ASSIGNED TASK:
Copy out the data below. Keep every word as it is.

Segment Start: PROVIDED INFORMATION

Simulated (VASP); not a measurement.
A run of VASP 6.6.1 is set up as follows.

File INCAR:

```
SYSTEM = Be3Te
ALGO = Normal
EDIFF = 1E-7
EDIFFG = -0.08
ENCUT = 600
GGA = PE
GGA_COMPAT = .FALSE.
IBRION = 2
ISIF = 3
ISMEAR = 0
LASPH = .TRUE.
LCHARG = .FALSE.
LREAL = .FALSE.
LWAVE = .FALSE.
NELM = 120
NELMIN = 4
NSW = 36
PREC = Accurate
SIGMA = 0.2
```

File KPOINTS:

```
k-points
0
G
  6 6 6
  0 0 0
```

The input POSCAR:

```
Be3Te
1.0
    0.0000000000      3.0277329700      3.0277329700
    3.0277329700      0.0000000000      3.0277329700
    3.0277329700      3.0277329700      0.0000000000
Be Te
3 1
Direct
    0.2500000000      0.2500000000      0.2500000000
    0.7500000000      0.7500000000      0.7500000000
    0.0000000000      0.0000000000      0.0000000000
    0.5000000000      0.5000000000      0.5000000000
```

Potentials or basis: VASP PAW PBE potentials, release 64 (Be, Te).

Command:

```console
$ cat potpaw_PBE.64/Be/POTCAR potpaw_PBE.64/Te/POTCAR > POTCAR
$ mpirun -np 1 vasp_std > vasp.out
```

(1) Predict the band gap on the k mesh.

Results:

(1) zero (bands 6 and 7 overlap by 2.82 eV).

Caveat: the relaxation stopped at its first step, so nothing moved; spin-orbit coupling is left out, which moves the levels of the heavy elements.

Segment End: PROVIDED INFORMATION

RESPONSE:
Simulated (VASP); not a measurement.
A run of VASP 6.6.1 is set up as follows.

File INCAR:

```
SYSTEM = Be3Te
ALGO = Normal
EDIFF = 1E-7
EDIFFG = -0.08
ENCUT = 600
GGA = PE
GGA_COMPAT = .FALSE.
IBRION = 2
ISIF = 3
ISMEAR = 0
LASPH = .TRUE.
LCHARG = .FALSE.
LREAL = .FALSE.
LWAVE = .FALSE.
NELM = 120
NELMIN = 4
NSW = 36
PREC = Accurate
SIGMA = 0.2
```

File KPOINTS:

```
k-points
0
G
  6 6 6
  0 0 0
```

The input POSCAR:

```
Be3Te
1.0
    0.0000000000      3.0277329700      3.0277329700
    3.0277329700      0.0000000000      3.0277329700
    3.0277329700      3.0277329700      0.0000000000
Be Te
3 1
Direct
    0.2500000000      0.2500000000      0.2500000000
    0.7500000000      0.7500000000      0.7500000000
    0.0000000000      0.0000000000      0.0000000000
    0.5000000000      0.5000000000      0.5000000000
```

Potentials or basis: VASP PAW PBE potentials, release 64 (Be, Te).

Command:

```console
$ cat potpaw_PBE.64/Be/POTCAR potpaw_PBE.64/Te/POTCAR > POTCAR
$ mpirun -np 1 vasp_std > vasp.out
```

(1) Predict the band gap on the k mesh.

Results:

(1) zero (bands 6 and 7 overlap by 2.82 eV).

Caveat: the relaxation stopped at its first step, so nothing moved; spin-orbit coupling is left out, which moves the levels of the heavy elements.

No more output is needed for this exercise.